> **Excerpted records**:
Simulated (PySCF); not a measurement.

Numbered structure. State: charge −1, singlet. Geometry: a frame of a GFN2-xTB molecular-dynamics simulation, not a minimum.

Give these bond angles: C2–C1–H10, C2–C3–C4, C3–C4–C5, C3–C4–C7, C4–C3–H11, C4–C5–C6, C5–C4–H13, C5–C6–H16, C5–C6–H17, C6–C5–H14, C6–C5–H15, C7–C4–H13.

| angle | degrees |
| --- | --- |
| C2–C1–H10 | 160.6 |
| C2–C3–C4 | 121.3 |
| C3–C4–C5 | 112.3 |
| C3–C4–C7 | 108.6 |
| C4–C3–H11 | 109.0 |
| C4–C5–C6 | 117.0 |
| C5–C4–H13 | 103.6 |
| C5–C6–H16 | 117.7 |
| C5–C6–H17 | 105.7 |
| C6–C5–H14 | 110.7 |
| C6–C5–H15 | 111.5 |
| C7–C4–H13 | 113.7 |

> **Work item**:
Go through the entries above and reproduce each one exactly.

> **Written answer**:
Simulated (PySCF); not a measurement.

Numbered structure. State: charge −1, singlet. Geometry: a frame of a GFN2-xTB molecular-dynamics simulation, not a minimum.

Give these bond angles: C2–C1–H10, C2–C3–C4, C3–C4–C5, C3–C4–C7, C4–C3–H11, C4–C5–C6, C5–C4–H13, C5–C6–H16, C5–C6–H17, C6–C5–H14, C6–C5–H15, C7–C4–H13.

| angle | degrees |
| --- | --- |
| C2–C1–H10 | 160.6 |
| C2–C3–C4 | 121.3 |
| C3–C4–C5 | 112.3 |
| C3–C4–C7 | 108.6 |
| C4–C3–H11 | 109.0 |
| C4–C5–C6 | 117.0 |
| C5–C4–H13 | 103.6 |
| C5–C6–H16 | 117.7 |
| C5–C6–H17 | 105.7 |
| C6–C5–H14 | 110.7 |
| C6–C5–H15 | 111.5 |
| C7–C4–H13 | 113.7 |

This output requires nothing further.